TASK ITEM: Copy precisely the first line of the material below and every later line, stopping with the line that contains "Two geometries of".

DATA EXTRACTS: Begin

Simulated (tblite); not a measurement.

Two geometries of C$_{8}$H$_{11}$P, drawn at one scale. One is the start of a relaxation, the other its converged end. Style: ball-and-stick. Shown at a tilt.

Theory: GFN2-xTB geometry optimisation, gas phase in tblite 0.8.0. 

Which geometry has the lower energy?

DATA EXTRACTS: End

ANSWER AREA:
Simulated (tblite); not a measurement.

Two geometries of C$_{8}$H$_{11}$P, drawn at one scale. One is the start of a relaxation, the other its converged end. Style: ball-and-stick. Shown at a tilt.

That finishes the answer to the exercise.